**TASK ITEM:**
Your answer must be an exact transcription of every record.

**SUPPLIED DATA:**

—————

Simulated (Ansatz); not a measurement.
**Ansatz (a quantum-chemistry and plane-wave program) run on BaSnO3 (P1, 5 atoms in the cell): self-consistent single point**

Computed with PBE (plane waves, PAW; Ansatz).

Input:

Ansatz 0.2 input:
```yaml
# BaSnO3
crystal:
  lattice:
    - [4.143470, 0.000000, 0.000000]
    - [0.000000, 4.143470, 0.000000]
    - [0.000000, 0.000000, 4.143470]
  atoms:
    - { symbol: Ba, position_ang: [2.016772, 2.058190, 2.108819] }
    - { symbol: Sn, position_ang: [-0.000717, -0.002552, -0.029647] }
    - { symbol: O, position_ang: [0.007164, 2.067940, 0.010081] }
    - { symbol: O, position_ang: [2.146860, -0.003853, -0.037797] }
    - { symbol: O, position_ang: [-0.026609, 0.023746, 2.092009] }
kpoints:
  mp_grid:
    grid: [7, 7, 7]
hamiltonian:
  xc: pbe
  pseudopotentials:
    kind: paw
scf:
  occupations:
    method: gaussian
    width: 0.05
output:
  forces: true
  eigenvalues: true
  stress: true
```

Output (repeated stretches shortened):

—————

**TASK RESULT:**
Simulated (Ansatz); not a measurement.
**Ansatz (a quantum-chemistry and plane-wave program) run on BaSnO3 (P1, 5 atoms in the cell): self-consistent single point**

Computed with PBE (plane waves, PAW; Ansatz).

Input:

Ansatz 0.2 input:
```yaml
# BaSnO3
crystal:
  lattice:
    - [4.143470, 0.000000, 0.000000]
    - [0.000000, 4.143470, 0.000000]
    - [0.000000, 0.000000, 4.143470]
  atoms:
    - { symbol: Ba, position_ang: [2.016772, 2.058190, 2.108819] }
    - { symbol: Sn, position_ang: [-0.000717, -0.002552, -0.029647] }
    - { symbol: O, position_ang: [0.007164, 2.067940, 0.010081] }
    - { symbol: O, position_ang: [2.146860, -0.003853, -0.037797] }
    - { symbol: O, position_ang: [-0.026609, 0.023746, 2.092009] }
kpoints:
  mp_grid:
    grid: [7, 7, 7]
hamiltonian:
  xc: pbe
  pseudopotentials:
    kind: paw
scf:
  occupations:
    method: gaussian
    width: 0.05
output:
  forces: true
  eigenvalues: true
  stress: true
```

Output (repeated stretches shortened):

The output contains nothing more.